>>

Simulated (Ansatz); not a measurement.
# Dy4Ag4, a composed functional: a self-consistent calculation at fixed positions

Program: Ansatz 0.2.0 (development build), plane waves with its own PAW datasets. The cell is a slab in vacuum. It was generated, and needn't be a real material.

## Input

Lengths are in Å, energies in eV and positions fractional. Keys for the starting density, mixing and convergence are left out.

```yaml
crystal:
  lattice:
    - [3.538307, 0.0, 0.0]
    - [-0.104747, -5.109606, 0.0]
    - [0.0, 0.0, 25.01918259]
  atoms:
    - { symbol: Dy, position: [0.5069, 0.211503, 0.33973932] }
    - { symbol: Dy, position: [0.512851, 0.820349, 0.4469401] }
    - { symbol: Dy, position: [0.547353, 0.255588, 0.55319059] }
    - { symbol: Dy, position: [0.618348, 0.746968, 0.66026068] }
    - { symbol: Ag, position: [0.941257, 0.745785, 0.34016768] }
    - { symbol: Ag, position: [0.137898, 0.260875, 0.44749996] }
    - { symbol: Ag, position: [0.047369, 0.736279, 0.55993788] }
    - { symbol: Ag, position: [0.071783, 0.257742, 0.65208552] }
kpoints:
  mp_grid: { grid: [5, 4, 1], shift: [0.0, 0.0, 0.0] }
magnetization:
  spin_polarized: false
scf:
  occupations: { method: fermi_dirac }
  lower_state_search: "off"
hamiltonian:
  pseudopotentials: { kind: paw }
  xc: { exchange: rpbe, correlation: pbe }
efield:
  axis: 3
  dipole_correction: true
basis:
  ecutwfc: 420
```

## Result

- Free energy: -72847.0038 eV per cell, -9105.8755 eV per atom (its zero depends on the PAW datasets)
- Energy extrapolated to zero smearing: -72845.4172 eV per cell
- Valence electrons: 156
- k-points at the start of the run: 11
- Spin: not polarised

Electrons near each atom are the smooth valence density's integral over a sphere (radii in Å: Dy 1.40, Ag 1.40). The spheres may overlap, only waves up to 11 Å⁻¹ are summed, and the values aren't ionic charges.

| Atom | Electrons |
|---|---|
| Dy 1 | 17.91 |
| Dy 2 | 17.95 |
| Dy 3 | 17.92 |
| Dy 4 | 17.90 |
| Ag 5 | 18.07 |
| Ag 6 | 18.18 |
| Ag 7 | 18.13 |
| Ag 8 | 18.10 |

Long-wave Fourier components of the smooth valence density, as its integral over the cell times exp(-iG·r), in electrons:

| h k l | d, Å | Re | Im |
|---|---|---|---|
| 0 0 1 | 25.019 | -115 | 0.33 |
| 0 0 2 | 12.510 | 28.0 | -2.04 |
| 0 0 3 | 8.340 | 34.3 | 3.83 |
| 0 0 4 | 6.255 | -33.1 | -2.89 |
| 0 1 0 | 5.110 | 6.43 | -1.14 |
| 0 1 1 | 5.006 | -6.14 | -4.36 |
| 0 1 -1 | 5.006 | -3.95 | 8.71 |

<<

#### ASSIGNMENT
Each line from the top of the data, up to and including the line that contains "8 | 18.10 |", should be set down exactly.

#### PROBLEM SOLUTION
Simulated (Ansatz); not a measurement.
# Dy4Ag4, a composed functional: a self-consistent calculation at fixed positions

Program: Ansatz 0.2.0 (development build), plane waves with its own PAW datasets. The cell is a slab in vacuum. It was generated, and needn't be a real material.

## Input

Lengths are in Å, energies in eV and positions fractional. Keys for the starting density, mixing and convergence are left out.

```yaml
crystal:
  lattice:
    - [3.538307, 0.0, 0.0]
    - [-0.104747, -5.109606, 0.0]
    - [0.0, 0.0, 25.01918259]
  atoms:
    - { symbol: Dy, position: [0.5069, 0.211503, 0.33973932] }
    - { symbol: Dy, position: [0.512851, 0.820349, 0.4469401] }
    - { symbol: Dy, position: [0.547353, 0.255588, 0.55319059] }
    - { symbol: Dy, position: [0.618348, 0.746968, 0.66026068] }
    - { symbol: Ag, position: [0.941257, 0.745785, 0.34016768] }
    - { symbol: Ag, position: [0.137898, 0.260875, 0.44749996] }
    - { symbol: Ag, position: [0.047369, 0.736279, 0.55993788] }
    - { symbol: Ag, position: [0.071783, 0.257742, 0.65208552] }
kpoints:
  mp_grid: { grid: [5, 4, 1], shift: [0.0, 0.0, 0.0] }
magnetization:
  spin_polarized: false
scf:
  occupations: { method: fermi_dirac }
  lower_state_search: "off"
hamiltonian:
  pseudopotentials: { kind: paw }
  xc: { exchange: rpbe, correlation: pbe }
efield:
  axis: 3
  dipole_correction: true
basis:
  ecutwfc: 420
```

## Result

- Free energy: -72847.0038 eV per cell, -9105.8755 eV per atom (its zero depends on the PAW datasets)
- Energy extrapolated to zero smearing: -72845.4172 eV per cell
- Valence electrons: 156
- k-points at the start of the run: 11
- Spin: not polarised

Electrons near each atom are the smooth valence density's integral over a sphere (radii in Å: Dy 1.40, Ag 1.40). The spheres may overlap, only waves up to 11 Å⁻¹ are summed, and the values aren't ionic charges.

| Atom | Electrons |
|---|---|
| Dy 1 | 17.91 |
| Dy 2 | 17.95 |
| Dy 3 | 17.92 |
| Dy 4 | 17.90 |
| Ag 5 | 18.07 |
| Ag 6 | 18.18 |
| Ag 7 | 18.13 |
| Ag 8 | 18.10 |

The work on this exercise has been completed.